» **ACTION ITEM**:
From the first line of the data below, copy each line up to the one containing "- Free energy: -33793.8585", and include that line too.

==============================

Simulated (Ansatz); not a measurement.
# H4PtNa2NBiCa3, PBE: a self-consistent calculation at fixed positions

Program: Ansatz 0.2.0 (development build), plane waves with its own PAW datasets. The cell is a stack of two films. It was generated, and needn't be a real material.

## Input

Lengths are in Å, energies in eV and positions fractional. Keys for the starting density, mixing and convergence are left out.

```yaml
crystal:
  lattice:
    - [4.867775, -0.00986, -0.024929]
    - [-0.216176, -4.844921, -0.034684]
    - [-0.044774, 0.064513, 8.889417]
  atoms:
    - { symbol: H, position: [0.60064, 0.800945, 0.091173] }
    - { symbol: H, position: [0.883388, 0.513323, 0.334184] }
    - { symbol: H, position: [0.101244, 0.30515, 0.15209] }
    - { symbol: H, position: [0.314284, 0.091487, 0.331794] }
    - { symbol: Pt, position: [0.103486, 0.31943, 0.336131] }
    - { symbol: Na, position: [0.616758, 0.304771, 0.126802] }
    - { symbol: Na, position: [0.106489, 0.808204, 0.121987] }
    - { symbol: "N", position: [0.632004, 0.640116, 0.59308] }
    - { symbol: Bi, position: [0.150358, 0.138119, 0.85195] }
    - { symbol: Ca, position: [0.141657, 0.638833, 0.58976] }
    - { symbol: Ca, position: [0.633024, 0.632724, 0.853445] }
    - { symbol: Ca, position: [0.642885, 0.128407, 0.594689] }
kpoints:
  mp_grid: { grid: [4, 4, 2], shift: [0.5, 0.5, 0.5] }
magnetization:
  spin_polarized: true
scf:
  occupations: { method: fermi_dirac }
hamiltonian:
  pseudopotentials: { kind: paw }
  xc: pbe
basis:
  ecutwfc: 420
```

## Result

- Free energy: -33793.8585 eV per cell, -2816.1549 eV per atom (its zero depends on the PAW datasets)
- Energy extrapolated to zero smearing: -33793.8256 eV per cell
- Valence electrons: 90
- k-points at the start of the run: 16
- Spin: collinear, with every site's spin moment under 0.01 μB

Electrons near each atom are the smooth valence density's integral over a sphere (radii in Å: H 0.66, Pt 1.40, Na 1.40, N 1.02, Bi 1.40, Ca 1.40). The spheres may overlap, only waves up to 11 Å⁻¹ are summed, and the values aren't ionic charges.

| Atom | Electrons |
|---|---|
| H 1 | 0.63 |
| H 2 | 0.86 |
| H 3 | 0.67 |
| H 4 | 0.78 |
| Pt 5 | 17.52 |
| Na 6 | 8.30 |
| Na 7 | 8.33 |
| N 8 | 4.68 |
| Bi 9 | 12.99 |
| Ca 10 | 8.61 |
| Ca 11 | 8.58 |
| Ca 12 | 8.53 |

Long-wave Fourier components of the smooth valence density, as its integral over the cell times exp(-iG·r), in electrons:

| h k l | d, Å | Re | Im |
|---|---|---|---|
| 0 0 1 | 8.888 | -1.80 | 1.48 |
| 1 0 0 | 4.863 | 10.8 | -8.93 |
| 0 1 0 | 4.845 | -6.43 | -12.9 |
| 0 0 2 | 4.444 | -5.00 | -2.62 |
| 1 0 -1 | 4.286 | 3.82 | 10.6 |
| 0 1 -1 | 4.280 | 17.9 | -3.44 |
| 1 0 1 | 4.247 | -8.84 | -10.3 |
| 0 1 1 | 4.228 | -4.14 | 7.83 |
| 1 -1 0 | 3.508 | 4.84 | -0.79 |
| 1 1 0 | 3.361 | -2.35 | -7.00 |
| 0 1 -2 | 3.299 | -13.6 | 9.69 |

==============================

» **WRITTEN ANSWER**:
Simulated (Ansatz); not a measurement.
# H4PtNa2NBiCa3, PBE: a self-consistent calculation at fixed positions

Program: Ansatz 0.2.0 (development build), plane waves with its own PAW datasets. The cell is a stack of two films. It was generated, and needn't be a real material.

## Input

Lengths are in Å, energies in eV and positions fractional. Keys for the starting density, mixing and convergence are left out.

```yaml
crystal:
  lattice:
    - [4.867775, -0.00986, -0.024929]
    - [-0.216176, -4.844921, -0.034684]
    - [-0.044774, 0.064513, 8.889417]
  atoms:
    - { symbol: H, position: [0.60064, 0.800945, 0.091173] }
    - { symbol: H, position: [0.883388, 0.513323, 0.334184] }
    - { symbol: H, position: [0.101244, 0.30515, 0.15209] }
    - { symbol: H, position: [0.314284, 0.091487, 0.331794] }
    - { symbol: Pt, position: [0.103486, 0.31943, 0.336131] }
    - { symbol: Na, position: [0.616758, 0.304771, 0.126802] }
    - { symbol: Na, position: [0.106489, 0.808204, 0.121987] }
    - { symbol: "N", position: [0.632004, 0.640116, 0.59308] }
    - { symbol: Bi, position: [0.150358, 0.138119, 0.85195] }
    - { symbol: Ca, position: [0.141657, 0.638833, 0.58976] }
    - { symbol: Ca, position: [0.633024, 0.632724, 0.853445] }
    - { symbol: Ca, position: [0.642885, 0.128407, 0.594689] }
kpoints:
  mp_grid: { grid: [4, 4, 2], shift: [0.5, 0.5, 0.5] }
magnetization:
  spin_polarized: true
scf:
  occupations: { method: fermi_dirac }
hamiltonian:
  pseudopotentials: { kind: paw }
  xc: pbe
basis:
  ecutwfc: 420
```

## Result

- Free energy: -33793.8585 eV per cell, -2816.1549 eV per atom (its zero depends on the PAW datasets)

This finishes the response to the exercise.